**REQUIREMENT:** The entries below contain a line with "Relaxed structures (starts" and a line with "14.52 | 0.00 |". Retype exactly everything from the first down to the second, both included, and nothing else.

****************************************

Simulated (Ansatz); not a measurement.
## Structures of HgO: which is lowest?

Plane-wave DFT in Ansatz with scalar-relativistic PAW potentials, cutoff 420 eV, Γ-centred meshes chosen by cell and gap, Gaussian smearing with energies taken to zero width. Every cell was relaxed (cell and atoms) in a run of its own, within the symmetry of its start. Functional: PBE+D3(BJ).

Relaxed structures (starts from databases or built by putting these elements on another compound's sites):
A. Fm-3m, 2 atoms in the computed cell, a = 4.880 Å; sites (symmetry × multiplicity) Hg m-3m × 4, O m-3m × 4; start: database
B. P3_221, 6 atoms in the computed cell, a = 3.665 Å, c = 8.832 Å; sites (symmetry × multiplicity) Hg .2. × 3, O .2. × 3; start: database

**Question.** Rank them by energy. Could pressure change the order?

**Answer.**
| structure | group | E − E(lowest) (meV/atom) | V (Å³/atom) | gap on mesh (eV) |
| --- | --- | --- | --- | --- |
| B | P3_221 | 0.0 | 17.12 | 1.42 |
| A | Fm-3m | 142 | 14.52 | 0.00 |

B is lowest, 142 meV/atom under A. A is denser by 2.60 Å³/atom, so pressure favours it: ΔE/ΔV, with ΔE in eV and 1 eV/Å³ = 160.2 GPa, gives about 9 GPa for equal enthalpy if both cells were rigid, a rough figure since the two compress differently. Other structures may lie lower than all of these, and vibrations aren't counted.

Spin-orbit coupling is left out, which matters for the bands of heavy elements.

****************************************

**EXERCISE RESPONSE:**
Relaxed structures (starts from databases or built by putting these elements on another compound's sites):
A. Fm-3m, 2 atoms in the computed cell, a = 4.880 Å; sites (symmetry × multiplicity) Hg m-3m × 4, O m-3m × 4; start: database
B. P3_221, 6 atoms in the computed cell, a = 3.665 Å, c = 8.832 Å; sites (symmetry × multiplicity) Hg .2. × 3, O .2. × 3; start: database

**Question.** Rank them by energy. Could pressure change the order?

**Answer.**
| structure | group | E − E(lowest) (meV/atom) | V (Å³/atom) | gap on mesh (eV) |
| --- | --- | --- | --- | --- |
| B | P3_221 | 0.0 | 17.12 | 1.42 |
| A | Fm-3m | 142 | 14.52 | 0.00 |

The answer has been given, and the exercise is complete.